═════ Supplied data ═════

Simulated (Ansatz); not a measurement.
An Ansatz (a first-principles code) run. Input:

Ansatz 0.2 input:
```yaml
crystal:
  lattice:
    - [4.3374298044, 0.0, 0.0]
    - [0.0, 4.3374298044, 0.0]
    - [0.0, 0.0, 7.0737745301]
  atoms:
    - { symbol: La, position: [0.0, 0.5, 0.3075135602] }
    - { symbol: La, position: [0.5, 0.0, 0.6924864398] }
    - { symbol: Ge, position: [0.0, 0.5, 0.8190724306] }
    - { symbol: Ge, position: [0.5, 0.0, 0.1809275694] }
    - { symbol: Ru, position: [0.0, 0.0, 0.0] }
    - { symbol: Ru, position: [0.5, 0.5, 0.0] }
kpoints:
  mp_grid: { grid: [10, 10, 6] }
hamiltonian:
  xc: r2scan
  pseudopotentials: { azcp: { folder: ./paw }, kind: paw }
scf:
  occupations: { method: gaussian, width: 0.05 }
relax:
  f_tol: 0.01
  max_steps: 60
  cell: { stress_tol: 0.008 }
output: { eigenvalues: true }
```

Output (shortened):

═════

= Required action =
Retype each entry exactly.

= Written answer =
Simulated (Ansatz); not a measurement.
An Ansatz (a first-principles code) run. Input:

Ansatz 0.2 input:
```yaml
crystal:
  lattice:
    - [4.3374298044, 0.0, 0.0]
    - [0.0, 4.3374298044, 0.0]
    - [0.0, 0.0, 7.0737745301]
  atoms:
    - { symbol: La, position: [0.0, 0.5, 0.3075135602] }
    - { symbol: La, position: [0.5, 0.0, 0.6924864398] }
    - { symbol: Ge, position: [0.0, 0.5, 0.8190724306] }
    - { symbol: Ge, position: [0.5, 0.0, 0.1809275694] }
    - { symbol: Ru, position: [0.0, 0.0, 0.0] }
    - { symbol: Ru, position: [0.5, 0.5, 0.0] }
kpoints:
  mp_grid: { grid: [10, 10, 6] }
hamiltonian:
  xc: r2scan
  pseudopotentials: { azcp: { folder: ./paw }, kind: paw }
scf:
  occupations: { method: gaussian, width: 0.05 }
relax:
  f_tol: 0.01
  max_steps: 60
  cell: { stress_tol: 0.008 }
output: { eigenvalues: true }
```

Output (shortened):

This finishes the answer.